- ASSIGNED TASK
Copy all the records exactly; the complete set is the expected result.

(INPUT DATA Opens)

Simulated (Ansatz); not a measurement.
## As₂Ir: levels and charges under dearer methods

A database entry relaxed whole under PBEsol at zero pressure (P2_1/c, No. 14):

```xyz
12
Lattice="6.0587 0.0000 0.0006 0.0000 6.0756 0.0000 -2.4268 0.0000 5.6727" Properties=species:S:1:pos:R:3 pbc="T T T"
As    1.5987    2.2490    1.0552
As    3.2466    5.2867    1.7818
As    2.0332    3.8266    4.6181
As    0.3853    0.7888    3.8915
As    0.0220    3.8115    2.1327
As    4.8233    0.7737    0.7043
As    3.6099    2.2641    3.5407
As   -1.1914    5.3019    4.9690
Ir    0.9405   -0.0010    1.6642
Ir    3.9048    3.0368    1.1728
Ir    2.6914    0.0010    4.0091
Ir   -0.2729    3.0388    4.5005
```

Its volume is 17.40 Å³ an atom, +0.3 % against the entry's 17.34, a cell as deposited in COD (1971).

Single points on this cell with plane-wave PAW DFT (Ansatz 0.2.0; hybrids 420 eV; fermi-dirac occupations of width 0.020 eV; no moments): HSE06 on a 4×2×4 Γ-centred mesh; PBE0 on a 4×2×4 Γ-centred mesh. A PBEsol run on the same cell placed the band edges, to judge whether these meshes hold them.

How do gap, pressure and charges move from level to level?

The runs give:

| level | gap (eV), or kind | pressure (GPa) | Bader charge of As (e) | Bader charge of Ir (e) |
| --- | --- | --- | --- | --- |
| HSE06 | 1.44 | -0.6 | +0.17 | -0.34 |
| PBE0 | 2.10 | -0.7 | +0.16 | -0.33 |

(INPUT DATA Closes)

- RESPONSE
Simulated (Ansatz); not a measurement.
## As₂Ir: levels and charges under dearer methods

A database entry relaxed whole under PBEsol at zero pressure (P2_1/c, No. 14):

```xyz
12
Lattice="6.0587 0.0000 0.0006 0.0000 6.0756 0.0000 -2.4268 0.0000 5.6727" Properties=species:S:1:pos:R:3 pbc="T T T"
As    1.5987    2.2490    1.0552
As    3.2466    5.2867    1.7818
As    2.0332    3.8266    4.6181
As    0.3853    0.7888    3.8915
As    0.0220    3.8115    2.1327
As    4.8233    0.7737    0.7043
As    3.6099    2.2641    3.5407
As   -1.1914    5.3019    4.9690
Ir    0.9405   -0.0010    1.6642
Ir    3.9048    3.0368    1.1728
Ir    2.6914    0.0010    4.0091
Ir   -0.2729    3.0388    4.5005
```

Its volume is 17.40 Å³ an atom, +0.3 % against the entry's 17.34, a cell as deposited in COD (1971).

Single points on this cell with plane-wave PAW DFT (Ansatz 0.2.0; hybrids 420 eV; fermi-dirac occupations of width 0.020 eV; no moments): HSE06 on a 4×2×4 Γ-centred mesh; PBE0 on a 4×2×4 Γ-centred mesh. A PBEsol run on the same cell placed the band edges, to judge whether these meshes hold them.

How do gap, pressure and charges move from level to level?

The runs give:

| level | gap (eV), or kind | pressure (GPa) | Bader charge of As (e) | Bader charge of Ir (e) |
| --- | --- | --- | --- | --- |
| HSE06 | 1.44 | -0.6 | +0.17 | -0.34 |
| PBE0 | 2.10 | -0.7 | +0.16 | -0.33 |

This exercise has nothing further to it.